======== RAW DATA

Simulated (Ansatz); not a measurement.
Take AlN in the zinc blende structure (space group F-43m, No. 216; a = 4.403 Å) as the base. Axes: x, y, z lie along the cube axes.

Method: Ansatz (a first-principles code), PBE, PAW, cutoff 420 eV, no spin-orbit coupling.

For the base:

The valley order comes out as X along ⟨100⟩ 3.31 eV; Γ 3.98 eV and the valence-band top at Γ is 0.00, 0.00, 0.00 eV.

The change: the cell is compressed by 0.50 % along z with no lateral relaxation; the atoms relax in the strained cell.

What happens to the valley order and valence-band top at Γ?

================

BRIEF
Every entry needs to be copied again, word for word.

ANSWER SPACE
Simulated (Ansatz); not a measurement.
Take AlN in the zinc blende structure (space group F-43m, No. 216; a = 4.403 Å) as the base. Axes: x, y, z lie along the cube axes.

Method: Ansatz (a first-principles code), PBE, PAW, cutoff 420 eV, no spin-orbit coupling.

For the base:

The valley order comes out as X along ⟨100⟩ 3.31 eV; Γ 3.98 eV and the valence-band top at Γ is 0.00, 0.00, 0.00 eV.

The change: the cell is compressed by 0.50 % along z with no lateral relaxation; the atoms relax in the strained cell.

What happens to the valley order and valence-band top at Γ?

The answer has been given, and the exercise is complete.